════════════════════

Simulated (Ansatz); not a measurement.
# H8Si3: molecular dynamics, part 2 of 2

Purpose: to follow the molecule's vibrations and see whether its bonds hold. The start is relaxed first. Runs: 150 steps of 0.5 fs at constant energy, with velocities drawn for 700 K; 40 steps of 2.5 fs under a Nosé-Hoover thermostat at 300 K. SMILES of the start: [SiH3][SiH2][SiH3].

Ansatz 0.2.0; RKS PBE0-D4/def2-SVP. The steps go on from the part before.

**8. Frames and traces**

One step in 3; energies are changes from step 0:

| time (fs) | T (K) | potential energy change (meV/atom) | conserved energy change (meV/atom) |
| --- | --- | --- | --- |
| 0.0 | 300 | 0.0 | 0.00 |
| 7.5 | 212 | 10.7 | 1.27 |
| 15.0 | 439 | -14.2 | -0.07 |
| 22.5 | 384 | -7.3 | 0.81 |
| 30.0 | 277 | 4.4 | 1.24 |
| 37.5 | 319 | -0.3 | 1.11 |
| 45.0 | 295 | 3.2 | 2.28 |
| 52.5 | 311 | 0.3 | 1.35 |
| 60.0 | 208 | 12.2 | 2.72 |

════════════════════

Could you return, word for word, only the lines running from the first line of the material above to the line that contains "Ansatz 0.2.0; RKS", inclusive?

◆ **TASK ANSWER**:
Simulated (Ansatz); not a measurement.
# H8Si3: molecular dynamics, part 2 of 2

Purpose: to follow the molecule's vibrations and see whether its bonds hold. The start is relaxed first. Runs: 150 steps of 0.5 fs at constant energy, with velocities drawn for 700 K; 40 steps of 2.5 fs under a Nosé-Hoover thermostat at 300 K. SMILES of the start: [SiH3][SiH2][SiH3].

Ansatz 0.2.0; RKS PBE0-D4/def2-SVP. The steps go on from the part before.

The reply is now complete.